** Records provided **
########################################
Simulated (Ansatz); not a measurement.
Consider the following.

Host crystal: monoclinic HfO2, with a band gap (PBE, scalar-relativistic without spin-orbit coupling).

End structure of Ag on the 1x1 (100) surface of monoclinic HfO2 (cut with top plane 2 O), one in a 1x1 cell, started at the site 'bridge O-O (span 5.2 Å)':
########################################

** Task item **
You are asked to transcribe all of the data above exactly.

** Your response **
Simulated (Ansatz); not a measurement.
Consider the following.

Host crystal: monoclinic HfO2, with a band gap (PBE, scalar-relativistic without spin-orbit coupling).

End structure of Ag on the 1x1 (100) surface of monoclinic HfO2 (cut with top plane 2 O), one in a 1x1 cell, started at the site 'bridge O-O (span 5.2 Å)':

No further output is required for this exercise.